RECORDS SHOWN
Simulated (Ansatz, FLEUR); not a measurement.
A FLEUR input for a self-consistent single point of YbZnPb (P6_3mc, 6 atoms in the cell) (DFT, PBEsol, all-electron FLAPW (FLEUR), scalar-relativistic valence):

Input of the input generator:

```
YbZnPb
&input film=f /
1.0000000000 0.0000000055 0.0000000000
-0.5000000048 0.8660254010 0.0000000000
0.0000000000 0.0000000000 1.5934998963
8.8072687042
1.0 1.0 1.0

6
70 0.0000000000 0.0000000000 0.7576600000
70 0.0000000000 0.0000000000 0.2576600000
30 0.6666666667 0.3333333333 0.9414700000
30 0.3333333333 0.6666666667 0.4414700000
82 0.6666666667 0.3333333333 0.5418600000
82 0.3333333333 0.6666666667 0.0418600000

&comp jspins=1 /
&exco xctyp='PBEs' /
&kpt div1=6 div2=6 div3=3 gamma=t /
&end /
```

EXERCISE
Extract all of the data shown above without alteration.

WRITTEN RESPONSE
Simulated (Ansatz, FLEUR); not a measurement.
A FLEUR input for a self-consistent single point of YbZnPb (P6_3mc, 6 atoms in the cell) (DFT, PBEsol, all-electron FLAPW (FLEUR), scalar-relativistic valence):

Input of the input generator:

```
YbZnPb
&input film=f /
1.0000000000 0.0000000055 0.0000000000
-0.5000000048 0.8660254010 0.0000000000
0.0000000000 0.0000000000 1.5934998963
8.8072687042
1.0 1.0 1.0

6
70 0.0000000000 0.0000000000 0.7576600000
70 0.0000000000 0.0000000000 0.2576600000
30 0.6666666667 0.3333333333 0.9414700000
30 0.3333333333 0.6666666667 0.4414700000
82 0.6666666667 0.3333333333 0.5418600000
82 0.3333333333 0.6666666667 0.0418600000

&comp jspins=1 /
&exco xctyp='PBEs' /
&kpt div1=6 div2=6 div3=3 gamma=t /
&end /
```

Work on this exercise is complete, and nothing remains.